[Brief] Write out every line exactly, from the first line of the records below through the line that contains "Q: Which level".

-- Entries provided follows --

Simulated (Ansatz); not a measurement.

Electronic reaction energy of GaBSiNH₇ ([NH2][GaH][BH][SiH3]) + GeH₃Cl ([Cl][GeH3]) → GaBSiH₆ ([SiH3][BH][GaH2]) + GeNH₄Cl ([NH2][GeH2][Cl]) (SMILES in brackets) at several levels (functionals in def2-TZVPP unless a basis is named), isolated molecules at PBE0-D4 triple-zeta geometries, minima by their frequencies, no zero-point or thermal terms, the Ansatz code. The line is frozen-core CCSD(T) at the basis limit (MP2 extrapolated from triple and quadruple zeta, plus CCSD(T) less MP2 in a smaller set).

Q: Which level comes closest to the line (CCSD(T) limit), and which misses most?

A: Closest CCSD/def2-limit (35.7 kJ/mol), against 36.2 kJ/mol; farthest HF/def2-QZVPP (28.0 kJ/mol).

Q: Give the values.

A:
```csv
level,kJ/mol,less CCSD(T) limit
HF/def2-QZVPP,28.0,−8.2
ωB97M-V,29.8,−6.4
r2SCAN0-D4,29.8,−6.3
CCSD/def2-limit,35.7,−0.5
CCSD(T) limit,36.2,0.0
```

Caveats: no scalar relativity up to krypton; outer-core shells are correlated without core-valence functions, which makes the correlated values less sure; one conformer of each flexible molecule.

-- Entries provided concluded --

[Response area]
Simulated (Ansatz); not a measurement.

Electronic reaction energy of GaBSiNH₇ ([NH2][GaH][BH][SiH3]) + GeH₃Cl ([Cl][GeH3]) → GaBSiH₆ ([SiH3][BH][GaH2]) + GeNH₄Cl ([NH2][GeH2][Cl]) (SMILES in brackets) at several levels (functionals in def2-TZVPP unless a basis is named), isolated molecules at PBE0-D4 triple-zeta geometries, minima by their frequencies, no zero-point or thermal terms, the Ansatz code. The line is frozen-core CCSD(T) at the basis limit (MP2 extrapolated from triple and quadruple zeta, plus CCSD(T) less MP2 in a smaller set).

Q: Which level comes closest to the line (CCSD(T) limit), and which misses most?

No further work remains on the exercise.